▶ **WORK ORDER**
Only the lines from the opening of the material through the one containing "This step treats" should be reproduced, each exactly as it stands.

= = = = =

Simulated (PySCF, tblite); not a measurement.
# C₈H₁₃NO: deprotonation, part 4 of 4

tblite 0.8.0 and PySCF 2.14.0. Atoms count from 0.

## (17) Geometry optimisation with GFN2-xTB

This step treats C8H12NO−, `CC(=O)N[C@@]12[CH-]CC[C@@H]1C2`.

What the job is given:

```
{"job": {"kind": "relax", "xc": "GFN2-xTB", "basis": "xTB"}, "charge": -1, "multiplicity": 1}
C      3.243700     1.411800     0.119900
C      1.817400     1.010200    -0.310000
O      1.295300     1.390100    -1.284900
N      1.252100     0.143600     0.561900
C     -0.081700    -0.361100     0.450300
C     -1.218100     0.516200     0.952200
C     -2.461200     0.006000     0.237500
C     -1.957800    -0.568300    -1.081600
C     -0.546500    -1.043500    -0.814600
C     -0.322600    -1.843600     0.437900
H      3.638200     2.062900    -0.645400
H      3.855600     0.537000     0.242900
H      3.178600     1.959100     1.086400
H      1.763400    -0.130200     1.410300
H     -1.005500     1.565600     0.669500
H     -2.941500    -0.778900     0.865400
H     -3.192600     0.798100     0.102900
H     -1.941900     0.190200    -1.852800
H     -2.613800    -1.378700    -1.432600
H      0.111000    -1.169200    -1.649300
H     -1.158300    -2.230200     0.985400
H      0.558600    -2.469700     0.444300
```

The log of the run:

= = = = =

▶ **TASK OUTPUT**
Simulated (PySCF, tblite); not a measurement.
# C₈H₁₃NO: deprotonation, part 4 of 4

tblite 0.8.0 and PySCF 2.14.0. Atoms count from 0.

## (17) Geometry optimisation with GFN2-xTB

This step treats C8H12NO−, `CC(=O)N[C@@]12[CH-]CC[C@@H]1C2`.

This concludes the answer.